Data supplied START

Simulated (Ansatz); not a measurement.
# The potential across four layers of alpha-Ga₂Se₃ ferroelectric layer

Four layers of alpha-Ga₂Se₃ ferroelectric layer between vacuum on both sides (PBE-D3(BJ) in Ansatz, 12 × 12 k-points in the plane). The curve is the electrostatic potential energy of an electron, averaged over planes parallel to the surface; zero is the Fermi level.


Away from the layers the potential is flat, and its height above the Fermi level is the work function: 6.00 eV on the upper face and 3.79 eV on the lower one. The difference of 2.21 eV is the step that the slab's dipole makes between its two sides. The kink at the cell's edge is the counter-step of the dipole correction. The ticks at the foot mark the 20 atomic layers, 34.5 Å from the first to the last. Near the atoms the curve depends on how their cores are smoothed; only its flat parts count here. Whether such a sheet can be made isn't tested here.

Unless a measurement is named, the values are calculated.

Data supplied END

**Brief**
Output the entries verbatim.

**Written response**
Simulated (Ansatz); not a measurement.
# The potential across four layers of alpha-Ga₂Se₃ ferroelectric layer

Four layers of alpha-Ga₂Se₃ ferroelectric layer between vacuum on both sides (PBE-D3(BJ) in Ansatz, 12 × 12 k-points in the plane). The curve is the electrostatic potential energy of an electron, averaged over planes parallel to the surface; zero is the Fermi level.


Away from the layers the potential is flat, and its height above the Fermi level is the work function: 6.00 eV on the upper face and 3.79 eV on the lower one. The difference of 2.21 eV is the step that the slab's dipole makes between its two sides. The kink at the cell's edge is the counter-step of the dipole correction. The ticks at the foot mark the 20 atomic layers, 34.5 Å from the first to the last. Near the atoms the curve depends on how their cores are smoothed; only its flat parts count here. Whether such a sheet can be made isn't tested here.

Unless a measurement is named, the values are calculated.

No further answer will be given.